- AVAILABLE DATA

######

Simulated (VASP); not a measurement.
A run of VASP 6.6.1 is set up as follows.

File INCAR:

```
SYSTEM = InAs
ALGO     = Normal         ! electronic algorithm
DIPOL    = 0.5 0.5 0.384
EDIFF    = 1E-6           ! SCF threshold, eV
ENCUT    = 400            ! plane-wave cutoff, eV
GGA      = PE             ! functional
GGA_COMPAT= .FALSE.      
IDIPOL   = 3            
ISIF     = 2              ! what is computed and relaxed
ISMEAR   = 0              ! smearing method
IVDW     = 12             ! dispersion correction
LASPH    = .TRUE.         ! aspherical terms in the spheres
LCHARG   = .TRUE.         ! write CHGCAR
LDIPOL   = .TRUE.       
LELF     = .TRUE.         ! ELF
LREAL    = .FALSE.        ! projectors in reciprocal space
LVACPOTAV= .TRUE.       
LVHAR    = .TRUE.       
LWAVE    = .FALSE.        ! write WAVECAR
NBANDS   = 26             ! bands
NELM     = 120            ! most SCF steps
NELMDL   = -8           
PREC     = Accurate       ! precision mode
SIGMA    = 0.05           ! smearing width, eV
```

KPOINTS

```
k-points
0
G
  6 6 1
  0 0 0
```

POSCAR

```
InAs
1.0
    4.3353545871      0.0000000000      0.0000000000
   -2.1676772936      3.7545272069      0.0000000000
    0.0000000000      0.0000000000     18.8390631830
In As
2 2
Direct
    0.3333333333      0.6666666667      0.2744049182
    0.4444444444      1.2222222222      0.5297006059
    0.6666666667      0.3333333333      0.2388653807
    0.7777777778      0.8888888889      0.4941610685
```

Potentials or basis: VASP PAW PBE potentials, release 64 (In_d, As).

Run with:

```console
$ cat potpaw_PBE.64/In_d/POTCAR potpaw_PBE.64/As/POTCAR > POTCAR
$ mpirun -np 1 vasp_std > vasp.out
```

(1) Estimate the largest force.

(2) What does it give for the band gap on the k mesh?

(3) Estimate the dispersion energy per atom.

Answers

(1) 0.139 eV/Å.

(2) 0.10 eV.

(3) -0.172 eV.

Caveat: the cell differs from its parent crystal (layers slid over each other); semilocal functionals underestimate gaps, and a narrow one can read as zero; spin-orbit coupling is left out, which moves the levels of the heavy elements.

######

Begin at the first line of the entries above and copy every line exactly, ending with the line that contains "(3) -0.172 eV.".

Simulated (VASP); not a measurement.
A run of VASP 6.6.1 is set up as follows.

File INCAR:

```
SYSTEM = InAs
ALGO     = Normal         ! electronic algorithm
DIPOL    = 0.5 0.5 0.384
EDIFF    = 1E-6           ! SCF threshold, eV
ENCUT    = 400            ! plane-wave cutoff, eV
GGA      = PE             ! functional
GGA_COMPAT= .FALSE.      
IDIPOL   = 3            
ISIF     = 2              ! what is computed and relaxed
ISMEAR   = 0              ! smearing method
IVDW     = 12             ! dispersion correction
LASPH    = .TRUE.         ! aspherical terms in the spheres
LCHARG   = .TRUE.         ! write CHGCAR
LDIPOL   = .TRUE.       
LELF     = .TRUE.         ! ELF
LREAL    = .FALSE.        ! projectors in reciprocal space
LVACPOTAV= .TRUE.       
LVHAR    = .TRUE.       
LWAVE    = .FALSE.        ! write WAVECAR
NBANDS   = 26             ! bands
NELM     = 120            ! most SCF steps
NELMDL   = -8           
PREC     = Accurate       ! precision mode
SIGMA    = 0.05           ! smearing width, eV
```

KPOINTS

```
k-points
0
G
  6 6 1
  0 0 0
```

POSCAR

```
InAs
1.0
    4.3353545871      0.0000000000      0.0000000000
   -2.1676772936      3.7545272069      0.0000000000
    0.0000000000      0.0000000000     18.8390631830
In As
2 2
Direct
    0.3333333333      0.6666666667      0.2744049182
    0.4444444444      1.2222222222      0.5297006059
    0.6666666667      0.3333333333      0.2388653807
    0.7777777778      0.8888888889      0.4941610685
```

Potentials or basis: VASP PAW PBE potentials, release 64 (In_d, As).

Run with:

```console
$ cat potpaw_PBE.64/In_d/POTCAR potpaw_PBE.64/As/POTCAR > POTCAR
$ mpirun -np 1 vasp_std > vasp.out
```

(1) Estimate the largest force.

(2) What does it give for the band gap on the k mesh?

(3) Estimate the dispersion energy per atom.

Answers

(1) 0.139 eV/Å.

(2) 0.10 eV.

(3) -0.172 eV.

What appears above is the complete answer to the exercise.